• _Activity_
The full listing below should be returned without a single change.

• _Data for review_
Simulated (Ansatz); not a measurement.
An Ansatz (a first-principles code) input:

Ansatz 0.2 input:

• _Reply_
Simulated (Ansatz); not a measurement.
An Ansatz (a first-principles code) input:

Ansatz 0.2 input:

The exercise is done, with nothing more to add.